**Work request:**
Your answer should be an exact copy of the listing.

** Opening Given information block **

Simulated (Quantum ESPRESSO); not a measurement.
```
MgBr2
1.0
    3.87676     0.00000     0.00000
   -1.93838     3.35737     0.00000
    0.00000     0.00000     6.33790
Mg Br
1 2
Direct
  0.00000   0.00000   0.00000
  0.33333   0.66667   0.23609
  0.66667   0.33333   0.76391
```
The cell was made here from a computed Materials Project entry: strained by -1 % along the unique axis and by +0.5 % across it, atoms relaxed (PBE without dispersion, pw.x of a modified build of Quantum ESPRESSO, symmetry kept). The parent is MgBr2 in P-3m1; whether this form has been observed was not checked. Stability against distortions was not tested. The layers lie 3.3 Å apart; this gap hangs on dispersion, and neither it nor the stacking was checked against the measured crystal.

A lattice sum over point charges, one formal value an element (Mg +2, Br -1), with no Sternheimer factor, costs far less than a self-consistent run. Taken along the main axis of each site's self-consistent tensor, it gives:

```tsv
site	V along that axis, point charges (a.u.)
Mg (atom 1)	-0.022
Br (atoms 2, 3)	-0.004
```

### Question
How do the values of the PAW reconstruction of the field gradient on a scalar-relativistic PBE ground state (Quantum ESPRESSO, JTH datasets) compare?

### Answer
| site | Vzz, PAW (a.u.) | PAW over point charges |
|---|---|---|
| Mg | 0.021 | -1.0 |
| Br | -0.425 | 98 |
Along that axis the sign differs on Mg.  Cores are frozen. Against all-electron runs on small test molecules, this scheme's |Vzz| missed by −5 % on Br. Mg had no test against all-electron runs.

** Closing Given information block **

**Expected answer:**
Simulated (Quantum ESPRESSO); not a measurement.
```
MgBr2
1.0
    3.87676     0.00000     0.00000
   -1.93838     3.35737     0.00000
    0.00000     0.00000     6.33790
Mg Br
1 2
Direct
  0.00000   0.00000   0.00000
  0.33333   0.66667   0.23609
  0.66667   0.33333   0.76391
```
The cell was made here from a computed Materials Project entry: strained by -1 % along the unique axis and by +0.5 % across it, atoms relaxed (PBE without dispersion, pw.x of a modified build of Quantum ESPRESSO, symmetry kept). The parent is MgBr2 in P-3m1; whether this form has been observed was not checked. Stability against distortions was not tested. The layers lie 3.3 Å apart; this gap hangs on dispersion, and neither it nor the stacking was checked against the measured crystal.

A lattice sum over point charges, one formal value an element (Mg +2, Br -1), with no Sternheimer factor, costs far less than a self-consistent run. Taken along the main axis of each site's self-consistent tensor, it gives:

```tsv
site	V along that axis, point charges (a.u.)
Mg (atom 1)	-0.022
Br (atoms 2, 3)	-0.004
```

### Question
How do the values of the PAW reconstruction of the field gradient on a scalar-relativistic PBE ground state (Quantum ESPRESSO, JTH datasets) compare?

### Answer
| site | Vzz, PAW (a.u.) | PAW over point charges |
|---|---|---|
| Mg | 0.021 | -1.0 |
| Br | -0.425 | 98 |
Along that axis the sign differs on Mg.  Cores are frozen. Against all-electron runs on small test molecules, this scheme's |Vzz| missed by −5 % on Br. Mg had no test against all-electron runs.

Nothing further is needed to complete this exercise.